- _Work instruction_: Up to and including the line that contains "Wanted: a converged", write out each line of the material from its first line, exactly.

- _Excerpted records_:
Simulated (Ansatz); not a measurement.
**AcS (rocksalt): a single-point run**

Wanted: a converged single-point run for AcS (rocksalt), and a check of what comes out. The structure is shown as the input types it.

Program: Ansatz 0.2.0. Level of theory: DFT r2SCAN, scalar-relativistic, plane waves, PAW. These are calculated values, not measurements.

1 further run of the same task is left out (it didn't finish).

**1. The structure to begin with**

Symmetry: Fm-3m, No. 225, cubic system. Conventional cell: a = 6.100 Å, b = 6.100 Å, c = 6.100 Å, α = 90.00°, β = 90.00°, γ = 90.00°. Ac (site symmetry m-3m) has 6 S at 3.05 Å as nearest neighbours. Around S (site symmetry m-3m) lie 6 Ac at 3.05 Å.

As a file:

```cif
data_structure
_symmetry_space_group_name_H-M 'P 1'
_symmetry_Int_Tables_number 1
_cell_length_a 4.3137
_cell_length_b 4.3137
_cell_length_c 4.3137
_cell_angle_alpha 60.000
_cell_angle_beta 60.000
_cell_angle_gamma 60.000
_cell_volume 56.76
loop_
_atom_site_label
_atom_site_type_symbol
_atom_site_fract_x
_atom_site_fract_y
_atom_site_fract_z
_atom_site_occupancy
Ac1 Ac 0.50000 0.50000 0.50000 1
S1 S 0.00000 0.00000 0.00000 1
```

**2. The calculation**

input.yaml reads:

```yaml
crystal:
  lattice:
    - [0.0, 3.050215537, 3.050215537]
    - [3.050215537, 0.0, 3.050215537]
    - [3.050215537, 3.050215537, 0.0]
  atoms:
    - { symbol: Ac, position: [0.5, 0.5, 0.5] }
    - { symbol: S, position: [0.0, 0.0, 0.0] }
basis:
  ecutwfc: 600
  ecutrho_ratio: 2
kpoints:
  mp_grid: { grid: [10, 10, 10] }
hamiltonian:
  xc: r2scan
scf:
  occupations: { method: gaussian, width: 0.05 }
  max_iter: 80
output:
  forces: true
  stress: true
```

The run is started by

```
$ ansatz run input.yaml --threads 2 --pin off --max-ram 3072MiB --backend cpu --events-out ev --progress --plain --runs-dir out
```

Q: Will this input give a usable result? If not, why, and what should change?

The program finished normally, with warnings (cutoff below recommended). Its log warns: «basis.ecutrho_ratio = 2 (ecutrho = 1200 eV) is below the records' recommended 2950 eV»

- _Task solution_:
Simulated (Ansatz); not a measurement.
**AcS (rocksalt): a single-point run**

Wanted: a converged single-point run for AcS (rocksalt), and a check of what comes out. The structure is shown as the input types it.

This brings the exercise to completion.